--- Provided records ---
_____

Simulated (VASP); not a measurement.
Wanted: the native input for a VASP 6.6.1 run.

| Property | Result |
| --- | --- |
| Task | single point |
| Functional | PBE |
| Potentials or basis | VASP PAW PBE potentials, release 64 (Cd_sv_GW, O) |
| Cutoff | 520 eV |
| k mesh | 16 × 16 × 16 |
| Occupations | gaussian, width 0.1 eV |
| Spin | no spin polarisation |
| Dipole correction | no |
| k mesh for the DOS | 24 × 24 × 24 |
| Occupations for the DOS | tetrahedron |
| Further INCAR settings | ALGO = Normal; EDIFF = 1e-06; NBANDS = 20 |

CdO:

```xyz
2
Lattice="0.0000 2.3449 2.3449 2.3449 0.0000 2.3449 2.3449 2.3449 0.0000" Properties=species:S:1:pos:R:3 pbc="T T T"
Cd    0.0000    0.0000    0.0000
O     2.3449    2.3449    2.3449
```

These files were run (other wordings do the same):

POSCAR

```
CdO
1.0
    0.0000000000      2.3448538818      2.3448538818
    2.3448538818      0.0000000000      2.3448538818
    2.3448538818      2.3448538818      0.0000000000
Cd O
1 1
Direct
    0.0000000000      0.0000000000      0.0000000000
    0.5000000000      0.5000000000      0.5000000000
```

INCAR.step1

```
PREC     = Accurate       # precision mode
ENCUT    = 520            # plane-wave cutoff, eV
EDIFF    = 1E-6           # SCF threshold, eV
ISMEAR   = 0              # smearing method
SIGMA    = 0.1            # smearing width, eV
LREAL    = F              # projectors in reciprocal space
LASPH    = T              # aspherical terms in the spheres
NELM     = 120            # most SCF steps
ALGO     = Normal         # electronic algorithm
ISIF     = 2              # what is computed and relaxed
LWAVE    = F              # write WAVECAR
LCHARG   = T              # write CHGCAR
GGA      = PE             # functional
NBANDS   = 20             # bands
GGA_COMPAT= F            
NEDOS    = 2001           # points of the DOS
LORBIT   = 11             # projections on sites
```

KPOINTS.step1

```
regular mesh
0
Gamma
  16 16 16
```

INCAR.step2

_____

--- Action item ---
Only the lines from the beginning of the listing through the line containing "DOS | tetrahedron |" are wanted, each restated word for word.

--- Task response ---
Simulated (VASP); not a measurement.
Wanted: the native input for a VASP 6.6.1 run.

| Property | Result |
| --- | --- |
| Task | single point |
| Functional | PBE |
| Potentials or basis | VASP PAW PBE potentials, release 64 (Cd_sv_GW, O) |
| Cutoff | 520 eV |
| k mesh | 16 × 16 × 16 |
| Occupations | gaussian, width 0.1 eV |
| Spin | no spin polarisation |
| Dipole correction | no |
| k mesh for the DOS | 24 × 24 × 24 |
| Occupations for the DOS | tetrahedron |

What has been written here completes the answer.